---------- PROVIDED RECORDS

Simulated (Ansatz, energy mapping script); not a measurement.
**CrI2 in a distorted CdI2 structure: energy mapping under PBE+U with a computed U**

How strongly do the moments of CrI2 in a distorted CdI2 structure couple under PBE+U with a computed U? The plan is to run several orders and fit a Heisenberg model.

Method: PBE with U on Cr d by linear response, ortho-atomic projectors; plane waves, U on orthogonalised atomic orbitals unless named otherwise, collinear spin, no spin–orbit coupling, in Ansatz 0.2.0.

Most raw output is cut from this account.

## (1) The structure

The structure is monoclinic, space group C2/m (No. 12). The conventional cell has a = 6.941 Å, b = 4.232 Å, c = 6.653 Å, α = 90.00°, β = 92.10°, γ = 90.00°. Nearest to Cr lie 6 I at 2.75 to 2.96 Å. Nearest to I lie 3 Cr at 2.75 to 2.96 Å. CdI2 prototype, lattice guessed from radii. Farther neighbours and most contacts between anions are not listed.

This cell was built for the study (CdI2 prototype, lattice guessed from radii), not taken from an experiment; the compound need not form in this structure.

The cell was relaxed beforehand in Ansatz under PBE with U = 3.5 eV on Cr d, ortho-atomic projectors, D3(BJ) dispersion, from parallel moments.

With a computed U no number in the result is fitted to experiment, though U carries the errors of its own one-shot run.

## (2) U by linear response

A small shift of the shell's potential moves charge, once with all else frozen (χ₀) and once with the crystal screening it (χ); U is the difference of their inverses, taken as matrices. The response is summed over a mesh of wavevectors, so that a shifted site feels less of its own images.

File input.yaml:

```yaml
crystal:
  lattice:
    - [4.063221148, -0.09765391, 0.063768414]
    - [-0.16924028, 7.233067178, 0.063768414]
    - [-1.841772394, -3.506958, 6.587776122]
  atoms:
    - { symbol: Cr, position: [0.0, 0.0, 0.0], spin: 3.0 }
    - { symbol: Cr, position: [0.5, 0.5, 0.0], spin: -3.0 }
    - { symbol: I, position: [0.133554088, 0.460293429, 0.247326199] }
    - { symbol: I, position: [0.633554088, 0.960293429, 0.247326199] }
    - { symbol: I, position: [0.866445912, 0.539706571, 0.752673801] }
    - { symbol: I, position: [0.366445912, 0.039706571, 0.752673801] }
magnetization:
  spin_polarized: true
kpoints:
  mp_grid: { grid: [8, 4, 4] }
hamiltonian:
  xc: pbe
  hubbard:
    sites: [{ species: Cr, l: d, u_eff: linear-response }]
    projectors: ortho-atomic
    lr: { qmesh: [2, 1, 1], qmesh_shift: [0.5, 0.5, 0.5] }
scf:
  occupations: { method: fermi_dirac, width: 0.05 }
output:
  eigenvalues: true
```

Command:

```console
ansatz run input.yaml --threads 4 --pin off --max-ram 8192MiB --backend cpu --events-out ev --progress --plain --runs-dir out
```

--------------------

§ WORK ITEM: Your task is to repeat the records exactly. Begin at their first line and stop after the line containing "## (1) The structure".

§ SOLUTION:
Simulated (Ansatz, energy mapping script); not a measurement.
**CrI2 in a distorted CdI2 structure: energy mapping under PBE+U with a computed U**

How strongly do the moments of CrI2 in a distorted CdI2 structure couple under PBE+U with a computed U? The plan is to run several orders and fit a Heisenberg model.

Method: PBE with U on Cr d by linear response, ortho-atomic projectors; plane waves, U on orthogonalised atomic orbitals unless named otherwise, collinear spin, no spin–orbit coupling, in Ansatz 0.2.0.

Most raw output is cut from this account.

## (1) The structure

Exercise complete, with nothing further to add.